Study material

-----

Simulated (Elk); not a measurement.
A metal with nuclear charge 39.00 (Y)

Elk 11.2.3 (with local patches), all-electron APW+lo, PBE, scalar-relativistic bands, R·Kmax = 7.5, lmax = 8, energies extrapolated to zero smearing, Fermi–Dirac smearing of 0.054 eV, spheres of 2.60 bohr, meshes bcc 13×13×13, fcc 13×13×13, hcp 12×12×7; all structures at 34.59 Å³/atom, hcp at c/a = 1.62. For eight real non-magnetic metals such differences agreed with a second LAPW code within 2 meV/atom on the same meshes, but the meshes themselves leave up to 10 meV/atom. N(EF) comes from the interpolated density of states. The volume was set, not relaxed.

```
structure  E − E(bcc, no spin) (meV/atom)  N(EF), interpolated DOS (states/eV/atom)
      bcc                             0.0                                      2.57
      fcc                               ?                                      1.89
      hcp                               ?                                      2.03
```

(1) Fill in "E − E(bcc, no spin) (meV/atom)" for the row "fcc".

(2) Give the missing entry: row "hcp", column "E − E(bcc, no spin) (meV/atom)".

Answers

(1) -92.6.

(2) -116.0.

-----

Assignment
In full and verbatim, transcribe the data.

Written response
Simulated (Elk); not a measurement.
A metal with nuclear charge 39.00 (Y)

Elk 11.2.3 (with local patches), all-electron APW+lo, PBE, scalar-relativistic bands, R·Kmax = 7.5, lmax = 8, energies extrapolated to zero smearing, Fermi–Dirac smearing of 0.054 eV, spheres of 2.60 bohr, meshes bcc 13×13×13, fcc 13×13×13, hcp 12×12×7; all structures at 34.59 Å³/atom, hcp at c/a = 1.62. For eight real non-magnetic metals such differences agreed with a second LAPW code within 2 meV/atom on the same meshes, but the meshes themselves leave up to 10 meV/atom. N(EF) comes from the interpolated density of states. The volume was set, not relaxed.

```
structure  E − E(bcc, no spin) (meV/atom)  N(EF), interpolated DOS (states/eV/atom)
      bcc                             0.0                                      2.57
      fcc                               ?                                      1.89
      hcp                               ?                                      2.03
```

(1) Fill in "E − E(bcc, no spin) (meV/atom)" for the row "fcc".

(2) Give the missing entry: row "hcp", column "E − E(bcc, no spin) (meV/atom)".

Answers

(1) -92.6.

(2) -116.0.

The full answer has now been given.